> **Available data**:
------

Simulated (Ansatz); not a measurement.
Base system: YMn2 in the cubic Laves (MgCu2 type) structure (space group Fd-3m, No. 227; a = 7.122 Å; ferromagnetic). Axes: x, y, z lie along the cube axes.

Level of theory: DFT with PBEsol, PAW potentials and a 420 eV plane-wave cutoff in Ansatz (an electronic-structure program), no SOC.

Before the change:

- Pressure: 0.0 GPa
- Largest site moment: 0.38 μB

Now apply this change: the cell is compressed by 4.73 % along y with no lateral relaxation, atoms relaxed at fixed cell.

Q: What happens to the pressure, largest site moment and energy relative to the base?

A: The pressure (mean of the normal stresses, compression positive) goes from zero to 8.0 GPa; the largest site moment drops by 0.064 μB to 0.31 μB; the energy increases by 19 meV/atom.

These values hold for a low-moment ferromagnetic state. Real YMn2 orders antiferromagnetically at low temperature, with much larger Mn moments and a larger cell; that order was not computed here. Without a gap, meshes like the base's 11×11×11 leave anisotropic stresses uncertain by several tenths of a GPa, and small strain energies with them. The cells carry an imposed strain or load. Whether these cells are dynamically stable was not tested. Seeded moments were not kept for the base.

------

> **Work task**:
Using only the listing above, restate exactly the lines from the line containing "Base system: YMn2" through the line containing "A: The pressure", both included.

> **Exercise output**:
Base system: YMn2 in the cubic Laves (MgCu2 type) structure (space group Fd-3m, No. 227; a = 7.122 Å; ferromagnetic). Axes: x, y, z lie along the cube axes.

Level of theory: DFT with PBEsol, PAW potentials and a 420 eV plane-wave cutoff in Ansatz (an electronic-structure program), no SOC.

Before the change:

- Pressure: 0.0 GPa
- Largest site moment: 0.38 μB

Now apply this change: the cell is compressed by 4.73 % along y with no lateral relaxation, atoms relaxed at fixed cell.

Q: What happens to the pressure, largest site moment and energy relative to the base?

A: The pressure (mean of the normal stresses, compression positive) goes from zero to 8.0 GPa; the largest site moment drops by 0.064 μB to 0.31 μB; the energy increases by 19 meV/atom.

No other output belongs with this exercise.